INFORMATION SHOWN Block Start
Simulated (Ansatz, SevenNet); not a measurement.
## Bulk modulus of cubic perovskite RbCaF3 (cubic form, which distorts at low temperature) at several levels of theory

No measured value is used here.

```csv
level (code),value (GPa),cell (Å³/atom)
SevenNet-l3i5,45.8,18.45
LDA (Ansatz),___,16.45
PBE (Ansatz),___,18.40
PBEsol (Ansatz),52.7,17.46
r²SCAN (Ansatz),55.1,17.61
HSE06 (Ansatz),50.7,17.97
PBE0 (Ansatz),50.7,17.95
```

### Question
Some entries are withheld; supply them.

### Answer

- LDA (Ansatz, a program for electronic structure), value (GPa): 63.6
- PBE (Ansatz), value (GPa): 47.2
INFORMATION SHOWN Block End

### [ACTIVITY]
Once more, write out the records above, exactly as they stand.

### [WRITTEN RESPONSE]
Simulated (Ansatz, SevenNet); not a measurement.
## Bulk modulus of cubic perovskite RbCaF3 (cubic form, which distorts at low temperature) at several levels of theory

No measured value is used here.

```csv
level (code),value (GPa),cell (Å³/atom)
SevenNet-l3i5,45.8,18.45
LDA (Ansatz),___,16.45
PBE (Ansatz),___,18.40
PBEsol (Ansatz),52.7,17.46
r²SCAN (Ansatz),55.1,17.61
HSE06 (Ansatz),50.7,17.97
PBE0 (Ansatz),50.7,17.95
```

### Question
Some entries are withheld; supply them.

### Answer

- LDA (Ansatz, a program for electronic structure), value (GPa): 63.6
- PBE (Ansatz), value (GPa): 47.2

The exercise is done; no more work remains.